DATA EXCERPTS.
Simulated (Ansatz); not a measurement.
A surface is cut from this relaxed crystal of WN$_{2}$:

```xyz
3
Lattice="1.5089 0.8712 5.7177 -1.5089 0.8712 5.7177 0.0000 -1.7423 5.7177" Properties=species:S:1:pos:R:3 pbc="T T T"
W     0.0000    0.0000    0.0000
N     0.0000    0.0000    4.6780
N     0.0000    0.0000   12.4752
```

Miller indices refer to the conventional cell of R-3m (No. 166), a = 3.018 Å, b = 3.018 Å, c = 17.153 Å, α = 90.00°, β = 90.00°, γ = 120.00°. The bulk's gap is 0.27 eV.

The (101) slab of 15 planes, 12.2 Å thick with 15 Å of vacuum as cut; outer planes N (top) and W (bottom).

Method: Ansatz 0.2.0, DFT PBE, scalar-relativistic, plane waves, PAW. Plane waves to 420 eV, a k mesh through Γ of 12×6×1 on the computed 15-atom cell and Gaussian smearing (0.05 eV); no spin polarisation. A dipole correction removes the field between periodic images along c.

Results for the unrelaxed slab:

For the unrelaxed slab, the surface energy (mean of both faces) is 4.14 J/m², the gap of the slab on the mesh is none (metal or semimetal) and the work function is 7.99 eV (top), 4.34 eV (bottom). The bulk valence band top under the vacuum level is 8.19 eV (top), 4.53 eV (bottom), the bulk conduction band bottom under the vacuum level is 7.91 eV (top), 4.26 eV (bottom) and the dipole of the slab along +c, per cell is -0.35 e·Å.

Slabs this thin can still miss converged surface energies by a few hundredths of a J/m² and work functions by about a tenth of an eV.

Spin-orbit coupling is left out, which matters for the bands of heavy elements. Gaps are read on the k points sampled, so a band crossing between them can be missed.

REQUIRED ACTION. From the records above, give again exactly the lines running from the line with "The (101) slab" to the line with "Slabs this thin", inclusive.

TASK ANSWER.
The (101) slab of 15 planes, 12.2 Å thick with 15 Å of vacuum as cut; outer planes N (top) and W (bottom).

Method: Ansatz 0.2.0, DFT PBE, scalar-relativistic, plane waves, PAW. Plane waves to 420 eV, a k mesh through Γ of 12×6×1 on the computed 15-atom cell and Gaussian smearing (0.05 eV); no spin polarisation. A dipole correction removes the field between periodic images along c.

Results for the unrelaxed slab:

For the unrelaxed slab, the surface energy (mean of both faces) is 4.14 J/m², the gap of the slab on the mesh is none (metal or semimetal) and the work function is 7.99 eV (top), 4.34 eV (bottom). The bulk valence band top under the vacuum level is 8.19 eV (top), 4.53 eV (bottom), the bulk conduction band bottom under the vacuum level is 7.91 eV (top), 4.26 eV (bottom) and the dipole of the slab along +c, per cell is -0.35 e·Å.

Slabs this thin can still miss converged surface energies by a few hundredths of a J/m² and work functions by about a tenth of an eV.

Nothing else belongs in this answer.